········
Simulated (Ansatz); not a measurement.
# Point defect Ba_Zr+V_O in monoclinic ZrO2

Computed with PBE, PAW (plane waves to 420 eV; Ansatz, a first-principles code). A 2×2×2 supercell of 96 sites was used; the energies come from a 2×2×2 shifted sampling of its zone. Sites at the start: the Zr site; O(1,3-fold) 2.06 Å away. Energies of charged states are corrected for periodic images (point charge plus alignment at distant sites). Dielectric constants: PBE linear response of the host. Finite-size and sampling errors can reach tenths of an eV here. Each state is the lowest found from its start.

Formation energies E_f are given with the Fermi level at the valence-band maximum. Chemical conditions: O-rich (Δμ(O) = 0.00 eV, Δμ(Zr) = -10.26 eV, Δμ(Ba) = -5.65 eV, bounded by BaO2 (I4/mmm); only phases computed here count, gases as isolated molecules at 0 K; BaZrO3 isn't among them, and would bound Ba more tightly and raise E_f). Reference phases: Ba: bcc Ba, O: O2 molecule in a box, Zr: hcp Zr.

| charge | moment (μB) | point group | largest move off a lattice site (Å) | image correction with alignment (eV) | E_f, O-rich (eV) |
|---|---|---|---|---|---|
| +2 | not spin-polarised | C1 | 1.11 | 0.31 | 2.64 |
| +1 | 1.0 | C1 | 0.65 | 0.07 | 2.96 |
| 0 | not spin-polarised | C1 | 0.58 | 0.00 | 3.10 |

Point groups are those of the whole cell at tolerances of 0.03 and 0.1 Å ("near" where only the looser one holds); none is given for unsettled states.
········

#### WORK TASK
Nothing in the records above may be left out when you repeat them exactly.

#### RESPONSE BOX
Simulated (Ansatz); not a measurement.
# Point defect Ba_Zr+V_O in monoclinic ZrO2

Computed with PBE, PAW (plane waves to 420 eV; Ansatz, a first-principles code). A 2×2×2 supercell of 96 sites was used; the energies come from a 2×2×2 shifted sampling of its zone. Sites at the start: the Zr site; O(1,3-fold) 2.06 Å away. Energies of charged states are corrected for periodic images (point charge plus alignment at distant sites). Dielectric constants: PBE linear response of the host. Finite-size and sampling errors can reach tenths of an eV here. Each state is the lowest found from its start.

Formation energies E_f are given with the Fermi level at the valence-band maximum. Chemical conditions: O-rich (Δμ(O) = 0.00 eV, Δμ(Zr) = -10.26 eV, Δμ(Ba) = -5.65 eV, bounded by BaO2 (I4/mmm); only phases computed here count, gases as isolated molecules at 0 K; BaZrO3 isn't among them, and would bound Ba more tightly and raise E_f). Reference phases: Ba: bcc Ba, O: O2 molecule in a box, Zr: hcp Zr.

| charge | moment (μB) | point group | largest move off a lattice site (Å) | image correction with alignment (eV) | E_f, O-rich (eV) |
|---|---|---|---|---|---|
| +2 | not spin-polarised | C1 | 1.11 | 0.31 | 2.64 |
| +1 | 1.0 | C1 | 0.65 | 0.07 | 2.96 |
| 0 | not spin-polarised | C1 | 0.58 | 0.00 | 3.10 |

Point groups are those of the whole cell at tolerances of 0.03 and 0.1 Å ("near" where only the looser one holds); none is given for unsettled states.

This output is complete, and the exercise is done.